==== THE DATA

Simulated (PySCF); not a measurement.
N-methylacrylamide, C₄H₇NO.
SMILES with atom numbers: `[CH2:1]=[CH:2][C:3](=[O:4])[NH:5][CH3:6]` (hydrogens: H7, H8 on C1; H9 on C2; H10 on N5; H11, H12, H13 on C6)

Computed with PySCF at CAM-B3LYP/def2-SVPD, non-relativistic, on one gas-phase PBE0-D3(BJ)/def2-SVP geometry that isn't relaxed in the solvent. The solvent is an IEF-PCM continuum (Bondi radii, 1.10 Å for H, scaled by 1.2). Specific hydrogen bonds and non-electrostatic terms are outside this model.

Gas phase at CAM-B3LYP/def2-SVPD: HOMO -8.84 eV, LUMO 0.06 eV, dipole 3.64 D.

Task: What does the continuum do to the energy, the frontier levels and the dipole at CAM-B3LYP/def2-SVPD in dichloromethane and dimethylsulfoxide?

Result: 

========

WORK INSTRUCTION: The lines above need to be restated word for word, all of them.

EXPECTED ANSWER:
Simulated (PySCF); not a measurement.
N-methylacrylamide, C₄H₇NO.
SMILES with atom numbers: `[CH2:1]=[CH:2][C:3](=[O:4])[NH:5][CH3:6]` (hydrogens: H7, H8 on C1; H9 on C2; H10 on N5; H11, H12, H13 on C6)

Computed with PySCF at CAM-B3LYP/def2-SVPD, non-relativistic, on one gas-phase PBE0-D3(BJ)/def2-SVP geometry that isn't relaxed in the solvent. The solvent is an IEF-PCM continuum (Bondi radii, 1.10 Å for H, scaled by 1.2). Specific hydrogen bonds and non-electrostatic terms are outside this model.

Gas phase at CAM-B3LYP/def2-SVPD: HOMO -8.84 eV, LUMO 0.06 eV, dipole 3.64 D.

Task: What does the continuum do to the energy, the frontier levels and the dipole at CAM-B3LYP/def2-SVPD in dichloromethane and dimethylsulfoxide?

Result: 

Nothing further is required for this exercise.